* EXERCISE: Up to and including the line containing "Pressure | 0.0 GPa |", please reproduce the lines of the listing below, starting from the top.

(PROVIDED RECORDS)

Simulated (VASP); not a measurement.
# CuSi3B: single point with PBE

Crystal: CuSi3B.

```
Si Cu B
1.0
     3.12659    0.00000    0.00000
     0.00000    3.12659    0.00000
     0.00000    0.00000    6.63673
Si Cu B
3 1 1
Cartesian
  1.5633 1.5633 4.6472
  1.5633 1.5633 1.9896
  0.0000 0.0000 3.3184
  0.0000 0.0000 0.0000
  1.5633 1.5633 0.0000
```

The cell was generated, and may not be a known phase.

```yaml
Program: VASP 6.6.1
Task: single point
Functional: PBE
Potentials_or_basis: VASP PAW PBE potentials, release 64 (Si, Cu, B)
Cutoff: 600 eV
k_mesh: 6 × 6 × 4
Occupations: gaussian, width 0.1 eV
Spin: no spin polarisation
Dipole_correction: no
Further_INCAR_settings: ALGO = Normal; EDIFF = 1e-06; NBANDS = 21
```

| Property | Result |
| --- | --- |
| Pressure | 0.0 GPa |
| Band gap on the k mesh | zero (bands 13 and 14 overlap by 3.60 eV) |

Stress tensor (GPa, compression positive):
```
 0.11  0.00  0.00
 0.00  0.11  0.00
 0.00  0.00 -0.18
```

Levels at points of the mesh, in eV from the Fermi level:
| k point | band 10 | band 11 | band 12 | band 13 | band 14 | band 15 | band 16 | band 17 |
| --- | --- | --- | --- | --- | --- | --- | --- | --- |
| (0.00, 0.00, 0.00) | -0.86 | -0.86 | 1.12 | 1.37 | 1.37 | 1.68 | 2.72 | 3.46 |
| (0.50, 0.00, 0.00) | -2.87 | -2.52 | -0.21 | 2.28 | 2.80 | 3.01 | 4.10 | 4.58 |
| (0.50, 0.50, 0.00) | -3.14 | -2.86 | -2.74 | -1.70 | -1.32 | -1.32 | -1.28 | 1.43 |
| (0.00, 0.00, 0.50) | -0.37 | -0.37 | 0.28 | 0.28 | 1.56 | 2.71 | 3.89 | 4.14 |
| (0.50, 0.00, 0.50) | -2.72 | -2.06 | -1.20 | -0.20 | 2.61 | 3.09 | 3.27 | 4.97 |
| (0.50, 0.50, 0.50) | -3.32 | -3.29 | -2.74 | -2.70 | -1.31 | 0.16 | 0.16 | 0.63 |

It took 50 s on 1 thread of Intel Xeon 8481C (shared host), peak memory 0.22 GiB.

(End PROVIDED RECORDS)

* ANSWER AREA:
Simulated (VASP); not a measurement.
# CuSi3B: single point with PBE

Crystal: CuSi3B.

```
Si Cu B
1.0
     3.12659    0.00000    0.00000
     0.00000    3.12659    0.00000
     0.00000    0.00000    6.63673
Si Cu B
3 1 1
Cartesian
  1.5633 1.5633 4.6472
  1.5633 1.5633 1.9896
  0.0000 0.0000 3.3184
  0.0000 0.0000 0.0000
  1.5633 1.5633 0.0000
```

The cell was generated, and may not be a known phase.

```yaml
Program: VASP 6.6.1
Task: single point
Functional: PBE
Potentials_or_basis: VASP PAW PBE potentials, release 64 (Si, Cu, B)
Cutoff: 600 eV
k_mesh: 6 × 6 × 4
Occupations: gaussian, width 0.1 eV
Spin: no spin polarisation
Dipole_correction: no
Further_INCAR_settings: ALGO = Normal; EDIFF = 1e-06; NBANDS = 21
```

| Property | Result |
| --- | --- |
| Pressure | 0.0 GPa |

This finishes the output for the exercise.